- _Data_
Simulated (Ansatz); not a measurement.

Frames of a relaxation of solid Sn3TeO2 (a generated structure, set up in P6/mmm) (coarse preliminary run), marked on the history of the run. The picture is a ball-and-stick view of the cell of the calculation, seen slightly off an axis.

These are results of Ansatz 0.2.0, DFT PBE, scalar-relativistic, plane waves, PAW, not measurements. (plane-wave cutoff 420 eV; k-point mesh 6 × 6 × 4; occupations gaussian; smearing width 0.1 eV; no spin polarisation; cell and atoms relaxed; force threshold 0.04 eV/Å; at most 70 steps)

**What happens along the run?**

- _Required action_
Generate a verbatim printout of all the entries.

- _Expected answer_
Simulated (Ansatz); not a measurement.

Frames of a relaxation of solid Sn3TeO2 (a generated structure, set up in P6/mmm) (coarse preliminary run), marked on the history of the run. The picture is a ball-and-stick view of the cell of the calculation, seen slightly off an axis.

These are results of Ansatz 0.2.0, DFT PBE, scalar-relativistic, plane waves, PAW, not measurements. (plane-wave cutoff 420 eV; k-point mesh 6 × 6 × 4; occupations gaussian; smearing width 0.1 eV; no spin polarisation; cell and atoms relaxed; force threshold 0.04 eV/Å; at most 70 steps)

**What happens along the run?**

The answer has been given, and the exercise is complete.